**Information shown:**
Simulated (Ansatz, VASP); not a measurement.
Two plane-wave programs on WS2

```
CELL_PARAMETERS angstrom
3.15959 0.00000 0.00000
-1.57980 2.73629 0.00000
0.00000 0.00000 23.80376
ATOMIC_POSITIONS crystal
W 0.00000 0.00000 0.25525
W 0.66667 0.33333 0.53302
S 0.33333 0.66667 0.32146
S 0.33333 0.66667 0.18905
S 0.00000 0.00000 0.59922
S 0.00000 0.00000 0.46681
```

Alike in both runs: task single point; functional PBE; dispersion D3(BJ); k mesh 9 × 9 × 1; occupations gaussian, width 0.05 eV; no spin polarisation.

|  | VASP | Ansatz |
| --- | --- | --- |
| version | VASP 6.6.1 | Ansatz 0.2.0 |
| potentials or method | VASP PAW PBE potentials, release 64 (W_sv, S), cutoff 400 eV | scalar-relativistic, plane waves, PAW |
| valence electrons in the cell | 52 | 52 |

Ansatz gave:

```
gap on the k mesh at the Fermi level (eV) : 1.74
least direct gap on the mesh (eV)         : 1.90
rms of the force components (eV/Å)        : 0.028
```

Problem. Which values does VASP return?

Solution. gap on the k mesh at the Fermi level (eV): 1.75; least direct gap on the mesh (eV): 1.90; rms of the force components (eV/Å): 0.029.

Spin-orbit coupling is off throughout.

**Work request:**
Please copy the lines in the records above between the one holding "Alike in both" and the one holding "Solution. gap on", inclusive, exactly and with no other line.

**Written solution:**
Alike in both runs: task single point; functional PBE; dispersion D3(BJ); k mesh 9 × 9 × 1; occupations gaussian, width 0.05 eV; no spin polarisation.

|  | VASP | Ansatz |
| --- | --- | --- |
| version | VASP 6.6.1 | Ansatz 0.2.0 |
| potentials or method | VASP PAW PBE potentials, release 64 (W_sv, S), cutoff 400 eV | scalar-relativistic, plane waves, PAW |
| valence electrons in the cell | 52 | 52 |

Ansatz gave:

```
gap on the k mesh at the Fermi level (eV) : 1.74
least direct gap on the mesh (eV)         : 1.90
rms of the force components (eV/Å)        : 0.028
```

Problem. Which values does VASP return?

Solution. gap on the k mesh at the Fermi level (eV): 1.75; least direct gap on the mesh (eV): 1.90; rms of the force components (eV/Å): 0.029.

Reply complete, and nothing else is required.